Work request: Please give the listing underneath again, exactly as shown.

Excerpted records:
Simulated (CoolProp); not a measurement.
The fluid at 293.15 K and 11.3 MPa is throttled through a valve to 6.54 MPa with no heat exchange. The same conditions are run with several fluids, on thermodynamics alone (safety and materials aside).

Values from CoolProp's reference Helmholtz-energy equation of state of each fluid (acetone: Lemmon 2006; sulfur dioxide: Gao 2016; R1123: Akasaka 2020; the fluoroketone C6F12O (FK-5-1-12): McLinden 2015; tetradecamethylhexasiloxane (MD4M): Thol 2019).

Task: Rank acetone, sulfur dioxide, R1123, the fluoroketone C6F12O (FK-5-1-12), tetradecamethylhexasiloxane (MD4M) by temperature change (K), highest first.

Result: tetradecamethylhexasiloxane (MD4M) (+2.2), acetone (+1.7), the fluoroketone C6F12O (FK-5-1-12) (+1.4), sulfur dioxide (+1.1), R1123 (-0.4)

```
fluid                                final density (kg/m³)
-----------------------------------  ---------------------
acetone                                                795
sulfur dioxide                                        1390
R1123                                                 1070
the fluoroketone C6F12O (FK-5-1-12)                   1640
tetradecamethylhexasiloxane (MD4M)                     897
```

Task output:
Simulated (CoolProp); not a measurement.
The fluid at 293.15 K and 11.3 MPa is throttled through a valve to 6.54 MPa with no heat exchange. The same conditions are run with several fluids, on thermodynamics alone (safety and materials aside).

Values from CoolProp's reference Helmholtz-energy equation of state of each fluid (acetone: Lemmon 2006; sulfur dioxide: Gao 2016; R1123: Akasaka 2020; the fluoroketone C6F12O (FK-5-1-12): McLinden 2015; tetradecamethylhexasiloxane (MD4M): Thol 2019).

Task: Rank acetone, sulfur dioxide, R1123, the fluoroketone C6F12O (FK-5-1-12), tetradecamethylhexasiloxane (MD4M) by temperature change (K), highest first.

Result: tetradecamethylhexasiloxane (MD4M) (+2.2), acetone (+1.7), the fluoroketone C6F12O (FK-5-1-12) (+1.4), sulfur dioxide (+1.1), R1123 (-0.4)

```
fluid                                final density (kg/m³)
-----------------------------------  ---------------------
acetone                                                795
sulfur dioxide                                        1390
R1123                                                 1070
the fluoroketone C6F12O (FK-5-1-12)                   1640
tetradecamethylhexasiloxane (MD4M)                     897
```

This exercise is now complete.